BRIEF
Below are the records. Retype exactly the lines between the lines holding "Per H2: Cl = 3" and "Si/Cl in the feed = 0.3333333", inclusive.

:: SOURCE DATA ::

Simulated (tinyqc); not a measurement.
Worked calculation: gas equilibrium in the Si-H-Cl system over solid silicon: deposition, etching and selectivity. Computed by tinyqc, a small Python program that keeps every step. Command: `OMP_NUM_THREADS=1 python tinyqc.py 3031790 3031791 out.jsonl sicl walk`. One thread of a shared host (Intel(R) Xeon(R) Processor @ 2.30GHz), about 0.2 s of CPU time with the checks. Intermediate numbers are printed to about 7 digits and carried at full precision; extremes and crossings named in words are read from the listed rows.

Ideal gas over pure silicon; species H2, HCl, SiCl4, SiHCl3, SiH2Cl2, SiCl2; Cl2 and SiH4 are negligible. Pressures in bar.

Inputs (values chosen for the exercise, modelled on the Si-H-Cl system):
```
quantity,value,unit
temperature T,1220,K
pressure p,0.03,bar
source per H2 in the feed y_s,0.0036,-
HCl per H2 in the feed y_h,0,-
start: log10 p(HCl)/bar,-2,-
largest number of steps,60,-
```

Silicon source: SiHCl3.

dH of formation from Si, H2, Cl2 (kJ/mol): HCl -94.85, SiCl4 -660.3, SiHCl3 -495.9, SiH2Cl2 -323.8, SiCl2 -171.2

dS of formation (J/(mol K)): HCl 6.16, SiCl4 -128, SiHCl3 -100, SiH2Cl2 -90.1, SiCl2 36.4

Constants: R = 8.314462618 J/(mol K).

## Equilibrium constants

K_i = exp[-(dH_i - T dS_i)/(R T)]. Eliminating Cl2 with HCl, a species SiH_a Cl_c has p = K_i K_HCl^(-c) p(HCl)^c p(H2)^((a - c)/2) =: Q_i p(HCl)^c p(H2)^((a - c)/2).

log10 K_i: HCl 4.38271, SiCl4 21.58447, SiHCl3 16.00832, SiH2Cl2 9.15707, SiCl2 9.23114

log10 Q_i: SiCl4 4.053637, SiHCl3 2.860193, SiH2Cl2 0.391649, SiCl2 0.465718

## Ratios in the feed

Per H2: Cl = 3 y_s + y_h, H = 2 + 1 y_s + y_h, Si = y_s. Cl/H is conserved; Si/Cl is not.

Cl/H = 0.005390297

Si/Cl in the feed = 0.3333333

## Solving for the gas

:::

RESPONSE BOX
Per H2: Cl = 3 y_s + y_h, H = 2 + 1 y_s + y_h, Si = y_s. Cl/H is conserved; Si/Cl is not.

Cl/H = 0.005390297

Si/Cl in the feed = 0.3333333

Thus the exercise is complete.